━━━━━━━━━━━━━━━━━━━━━━━━━━━━━━

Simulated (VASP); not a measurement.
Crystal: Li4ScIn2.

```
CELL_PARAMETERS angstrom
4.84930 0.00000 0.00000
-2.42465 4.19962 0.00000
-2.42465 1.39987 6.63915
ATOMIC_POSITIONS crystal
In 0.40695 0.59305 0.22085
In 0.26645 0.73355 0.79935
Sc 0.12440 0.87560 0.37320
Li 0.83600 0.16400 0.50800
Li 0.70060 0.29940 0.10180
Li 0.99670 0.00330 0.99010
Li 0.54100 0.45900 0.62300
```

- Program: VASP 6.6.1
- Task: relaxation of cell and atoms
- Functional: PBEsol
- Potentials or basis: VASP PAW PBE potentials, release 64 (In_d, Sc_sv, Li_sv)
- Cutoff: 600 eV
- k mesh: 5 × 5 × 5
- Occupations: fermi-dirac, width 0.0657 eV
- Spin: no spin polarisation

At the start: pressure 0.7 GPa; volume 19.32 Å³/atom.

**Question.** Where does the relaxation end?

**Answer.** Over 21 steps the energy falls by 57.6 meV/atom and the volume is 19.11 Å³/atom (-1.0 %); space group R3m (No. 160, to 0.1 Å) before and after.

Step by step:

━━━━━━━━━━━━━━━━━━━━━━━━━━━━━━

- WORK ITEM: In the answer, the lines from the first line of the data above through the line containing "before and after." must appear exactly as written, with nothing else.

- PROBLEM SOLUTION:
Simulated (VASP); not a measurement.
Crystal: Li4ScIn2.

```
CELL_PARAMETERS angstrom
4.84930 0.00000 0.00000
-2.42465 4.19962 0.00000
-2.42465 1.39987 6.63915
ATOMIC_POSITIONS crystal
In 0.40695 0.59305 0.22085
In 0.26645 0.73355 0.79935
Sc 0.12440 0.87560 0.37320
Li 0.83600 0.16400 0.50800
Li 0.70060 0.29940 0.10180
Li 0.99670 0.00330 0.99010
Li 0.54100 0.45900 0.62300
```

- Program: VASP 6.6.1
- Task: relaxation of cell and atoms
- Functional: PBEsol
- Potentials or basis: VASP PAW PBE potentials, release 64 (In_d, Sc_sv, Li_sv)
- Cutoff: 600 eV
- k mesh: 5 × 5 × 5
- Occupations: fermi-dirac, width 0.0657 eV
- Spin: no spin polarisation

At the start: pressure 0.7 GPa; volume 19.32 Å³/atom.

**Question.** Where does the relaxation end?

**Answer.** Over 21 steps the energy falls by 57.6 meV/atom and the volume is 19.11 Å³/atom (-1.0 %); space group R3m (No. 160, to 0.1 Å) before and after.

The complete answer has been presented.